§ **ACTION ITEM**: Copy exactly the stretch of data below from the line with "A database entry" through the line with "Under r2SCAN the", including both of those lines.

────────────────────────────────────────
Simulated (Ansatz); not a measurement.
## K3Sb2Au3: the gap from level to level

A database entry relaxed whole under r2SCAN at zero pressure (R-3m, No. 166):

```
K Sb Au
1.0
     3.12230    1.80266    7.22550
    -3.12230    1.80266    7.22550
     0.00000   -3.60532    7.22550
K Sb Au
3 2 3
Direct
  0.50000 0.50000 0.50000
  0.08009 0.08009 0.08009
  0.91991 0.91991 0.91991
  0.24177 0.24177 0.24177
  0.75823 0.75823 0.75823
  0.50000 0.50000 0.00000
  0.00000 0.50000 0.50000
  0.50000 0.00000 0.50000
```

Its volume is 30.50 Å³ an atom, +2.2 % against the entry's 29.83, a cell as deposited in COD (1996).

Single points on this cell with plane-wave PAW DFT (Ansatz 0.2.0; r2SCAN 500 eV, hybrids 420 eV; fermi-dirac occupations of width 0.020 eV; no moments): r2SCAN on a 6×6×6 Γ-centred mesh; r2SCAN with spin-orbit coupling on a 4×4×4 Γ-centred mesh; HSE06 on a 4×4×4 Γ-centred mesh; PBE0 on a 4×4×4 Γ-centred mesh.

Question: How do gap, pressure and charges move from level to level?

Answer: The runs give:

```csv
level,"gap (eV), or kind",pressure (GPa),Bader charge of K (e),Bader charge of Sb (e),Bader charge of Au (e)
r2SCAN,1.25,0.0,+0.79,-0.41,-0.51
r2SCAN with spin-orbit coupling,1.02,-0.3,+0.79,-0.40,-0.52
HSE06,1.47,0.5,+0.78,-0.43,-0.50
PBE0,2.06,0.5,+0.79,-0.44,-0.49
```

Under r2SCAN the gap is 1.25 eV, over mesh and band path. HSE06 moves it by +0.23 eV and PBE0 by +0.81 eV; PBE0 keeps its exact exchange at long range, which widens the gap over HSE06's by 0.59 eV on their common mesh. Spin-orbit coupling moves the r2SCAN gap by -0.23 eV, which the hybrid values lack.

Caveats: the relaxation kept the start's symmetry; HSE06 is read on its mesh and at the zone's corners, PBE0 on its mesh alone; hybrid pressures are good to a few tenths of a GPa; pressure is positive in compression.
────────────────────────────────────────

§ **WRITTEN SOLUTION**:
A database entry relaxed whole under r2SCAN at zero pressure (R-3m, No. 166):

```
K Sb Au
1.0
     3.12230    1.80266    7.22550
    -3.12230    1.80266    7.22550
     0.00000   -3.60532    7.22550
K Sb Au
3 2 3
Direct
  0.50000 0.50000 0.50000
  0.08009 0.08009 0.08009
  0.91991 0.91991 0.91991
  0.24177 0.24177 0.24177
  0.75823 0.75823 0.75823
  0.50000 0.50000 0.00000
  0.00000 0.50000 0.50000
  0.50000 0.00000 0.50000
```

Its volume is 30.50 Å³ an atom, +2.2 % against the entry's 29.83, a cell as deposited in COD (1996).

Single points on this cell with plane-wave PAW DFT (Ansatz 0.2.0; r2SCAN 500 eV, hybrids 420 eV; fermi-dirac occupations of width 0.020 eV; no moments): r2SCAN on a 6×6×6 Γ-centred mesh; r2SCAN with spin-orbit coupling on a 4×4×4 Γ-centred mesh; HSE06 on a 4×4×4 Γ-centred mesh; PBE0 on a 4×4×4 Γ-centred mesh.

Question: How do gap, pressure and charges move from level to level?

Answer: The runs give:

```csv
level,"gap (eV), or kind",pressure (GPa),Bader charge of K (e),Bader charge of Sb (e),Bader charge of Au (e)
r2SCAN,1.25,0.0,+0.79,-0.41,-0.51
r2SCAN with spin-orbit coupling,1.02,-0.3,+0.79,-0.40,-0.52
HSE06,1.47,0.5,+0.78,-0.43,-0.50
PBE0,2.06,0.5,+0.79,-0.44,-0.49
```

Under r2SCAN the gap is 1.25 eV, over mesh and band path. HSE06 moves it by +0.23 eV and PBE0 by +0.81 eV; PBE0 keeps its exact exchange at long range, which widens the gap over HSE06's by 0.59 eV on their common mesh. Spin-orbit coupling moves the r2SCAN gap by -0.23 eV, which the hybrid values lack.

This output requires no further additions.